* WORK ORDER: Once the line containing "# NdMn2Si2, PBE" has been written out, stop; until then, restate each line of the entries below word for word from the first.

* RECORD EXTRACTS:
────
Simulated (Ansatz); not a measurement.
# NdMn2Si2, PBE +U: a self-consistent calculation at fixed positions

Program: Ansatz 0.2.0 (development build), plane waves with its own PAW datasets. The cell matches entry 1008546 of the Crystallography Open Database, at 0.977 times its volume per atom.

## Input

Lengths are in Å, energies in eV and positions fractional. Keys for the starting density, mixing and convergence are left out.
────

* YOUR RESPONSE:
Simulated (Ansatz); not a measurement.
# NdMn2Si2, PBE +U: a self-consistent calculation at fixed positions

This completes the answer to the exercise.